▶ **Data to examine**
==================================================

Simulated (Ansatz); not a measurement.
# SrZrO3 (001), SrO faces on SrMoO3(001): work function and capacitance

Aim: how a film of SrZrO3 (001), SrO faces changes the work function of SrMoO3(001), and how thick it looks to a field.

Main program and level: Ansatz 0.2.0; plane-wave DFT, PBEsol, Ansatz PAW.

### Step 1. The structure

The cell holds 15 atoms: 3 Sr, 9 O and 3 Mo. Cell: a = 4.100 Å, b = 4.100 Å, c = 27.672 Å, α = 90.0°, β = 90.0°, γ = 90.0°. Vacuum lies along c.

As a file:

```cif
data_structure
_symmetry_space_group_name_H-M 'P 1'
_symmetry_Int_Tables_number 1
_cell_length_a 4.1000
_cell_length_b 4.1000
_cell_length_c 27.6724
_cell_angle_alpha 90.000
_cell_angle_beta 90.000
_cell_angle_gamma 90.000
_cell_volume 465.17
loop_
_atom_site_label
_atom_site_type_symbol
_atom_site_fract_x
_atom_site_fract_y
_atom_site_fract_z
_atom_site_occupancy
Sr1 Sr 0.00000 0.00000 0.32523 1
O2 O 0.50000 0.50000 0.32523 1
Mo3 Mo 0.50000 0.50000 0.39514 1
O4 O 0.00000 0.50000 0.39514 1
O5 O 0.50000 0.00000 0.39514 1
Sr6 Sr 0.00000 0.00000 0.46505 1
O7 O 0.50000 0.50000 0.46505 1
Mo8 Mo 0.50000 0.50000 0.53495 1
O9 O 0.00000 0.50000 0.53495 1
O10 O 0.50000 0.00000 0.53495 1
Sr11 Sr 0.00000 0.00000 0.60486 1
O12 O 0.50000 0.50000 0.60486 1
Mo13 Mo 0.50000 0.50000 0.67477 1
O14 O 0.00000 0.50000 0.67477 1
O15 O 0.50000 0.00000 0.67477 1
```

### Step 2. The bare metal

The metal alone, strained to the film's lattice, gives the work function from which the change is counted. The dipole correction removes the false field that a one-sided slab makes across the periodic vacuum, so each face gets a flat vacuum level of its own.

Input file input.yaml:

==================================================

▶ **Brief**
Only the lines above starting with the one with "# SrZrO3 (001), SrO" and going through the one with "### Step 2. The bare metal" are to be copied, word for word and with both ends kept.

▶ **Exercise output**
# SrZrO3 (001), SrO faces on SrMoO3(001): work function and capacitance

Aim: how a film of SrZrO3 (001), SrO faces changes the work function of SrMoO3(001), and how thick it looks to a field.

Main program and level: Ansatz 0.2.0; plane-wave DFT, PBEsol, Ansatz PAW.

### Step 1. The structure

The cell holds 15 atoms: 3 Sr, 9 O and 3 Mo. Cell: a = 4.100 Å, b = 4.100 Å, c = 27.672 Å, α = 90.0°, β = 90.0°, γ = 90.0°. Vacuum lies along c.

As a file:

```cif
data_structure
_symmetry_space_group_name_H-M 'P 1'
_symmetry_Int_Tables_number 1
_cell_length_a 4.1000
_cell_length_b 4.1000
_cell_length_c 27.6724
_cell_angle_alpha 90.000
_cell_angle_beta 90.000
_cell_angle_gamma 90.000
_cell_volume 465.17
loop_
_atom_site_label
_atom_site_type_symbol
_atom_site_fract_x
_atom_site_fract_y
_atom_site_fract_z
_atom_site_occupancy
Sr1 Sr 0.00000 0.00000 0.32523 1
O2 O 0.50000 0.50000 0.32523 1
Mo3 Mo 0.50000 0.50000 0.39514 1
O4 O 0.00000 0.50000 0.39514 1
O5 O 0.50000 0.00000 0.39514 1
Sr6 Sr 0.00000 0.00000 0.46505 1
O7 O 0.50000 0.50000 0.46505 1
Mo8 Mo 0.50000 0.50000 0.53495 1
O9 O 0.00000 0.50000 0.53495 1
O10 O 0.50000 0.00000 0.53495 1
Sr11 Sr 0.00000 0.00000 0.60486 1
O12 O 0.50000 0.50000 0.60486 1
Mo13 Mo 0.50000 0.50000 0.67477 1
O14 O 0.00000 0.50000 0.67477 1
O15 O 0.50000 0.00000 0.67477 1
```

### Step 2. The bare metal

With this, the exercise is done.